WORK INSTRUCTION:
Stop after the line with "All numbers are"; until then, please copy every line of the records word for word from the first.

== Segment start ==

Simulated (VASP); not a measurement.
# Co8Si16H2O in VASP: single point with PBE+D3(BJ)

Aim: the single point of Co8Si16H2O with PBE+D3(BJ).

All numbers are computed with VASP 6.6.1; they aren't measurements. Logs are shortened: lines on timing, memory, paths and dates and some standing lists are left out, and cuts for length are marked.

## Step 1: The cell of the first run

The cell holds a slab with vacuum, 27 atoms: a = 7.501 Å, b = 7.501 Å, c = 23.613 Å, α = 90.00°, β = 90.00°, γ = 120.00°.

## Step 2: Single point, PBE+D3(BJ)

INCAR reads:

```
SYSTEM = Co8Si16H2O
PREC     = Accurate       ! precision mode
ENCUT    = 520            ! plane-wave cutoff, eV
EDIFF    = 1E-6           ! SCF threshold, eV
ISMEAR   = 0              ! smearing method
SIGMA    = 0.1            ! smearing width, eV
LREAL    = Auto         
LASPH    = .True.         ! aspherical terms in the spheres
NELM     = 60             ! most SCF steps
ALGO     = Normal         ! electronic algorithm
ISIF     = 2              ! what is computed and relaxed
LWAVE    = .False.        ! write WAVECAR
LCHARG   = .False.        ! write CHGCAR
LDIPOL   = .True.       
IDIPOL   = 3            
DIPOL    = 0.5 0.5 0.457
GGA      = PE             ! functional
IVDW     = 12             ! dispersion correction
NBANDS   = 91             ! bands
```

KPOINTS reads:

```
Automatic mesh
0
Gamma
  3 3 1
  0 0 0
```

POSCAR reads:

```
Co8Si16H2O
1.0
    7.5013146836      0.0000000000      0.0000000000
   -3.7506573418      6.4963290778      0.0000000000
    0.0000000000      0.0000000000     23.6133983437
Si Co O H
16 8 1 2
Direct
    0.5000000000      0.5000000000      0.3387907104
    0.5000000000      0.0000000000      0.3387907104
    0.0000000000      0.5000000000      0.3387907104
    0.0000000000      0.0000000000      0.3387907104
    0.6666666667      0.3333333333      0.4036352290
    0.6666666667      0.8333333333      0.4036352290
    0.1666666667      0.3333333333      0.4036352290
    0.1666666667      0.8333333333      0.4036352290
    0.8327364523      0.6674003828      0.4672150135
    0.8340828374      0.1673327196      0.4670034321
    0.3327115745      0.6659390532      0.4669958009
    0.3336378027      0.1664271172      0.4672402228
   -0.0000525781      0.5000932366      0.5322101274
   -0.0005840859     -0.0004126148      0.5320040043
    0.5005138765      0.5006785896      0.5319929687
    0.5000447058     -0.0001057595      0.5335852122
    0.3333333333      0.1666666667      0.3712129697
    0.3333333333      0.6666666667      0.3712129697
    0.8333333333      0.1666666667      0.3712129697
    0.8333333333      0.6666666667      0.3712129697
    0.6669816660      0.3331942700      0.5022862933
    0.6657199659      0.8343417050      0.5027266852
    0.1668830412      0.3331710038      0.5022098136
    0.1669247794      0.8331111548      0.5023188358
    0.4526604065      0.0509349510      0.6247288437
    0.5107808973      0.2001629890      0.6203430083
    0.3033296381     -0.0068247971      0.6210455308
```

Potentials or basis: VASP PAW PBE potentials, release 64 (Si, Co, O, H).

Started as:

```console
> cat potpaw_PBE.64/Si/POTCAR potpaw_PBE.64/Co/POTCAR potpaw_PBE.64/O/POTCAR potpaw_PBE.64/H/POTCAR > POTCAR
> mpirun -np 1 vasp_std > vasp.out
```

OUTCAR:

== Segment end ==

WRITTEN REPLY:
Simulated (VASP); not a measurement.
# Co8Si16H2O in VASP: single point with PBE+D3(BJ)

Aim: the single point of Co8Si16H2O with PBE+D3(BJ).

All numbers are computed with VASP 6.6.1; they aren't measurements. Logs are shortened: lines on timing, memory, paths and dates and some standing lists are left out, and cuts for length are marked.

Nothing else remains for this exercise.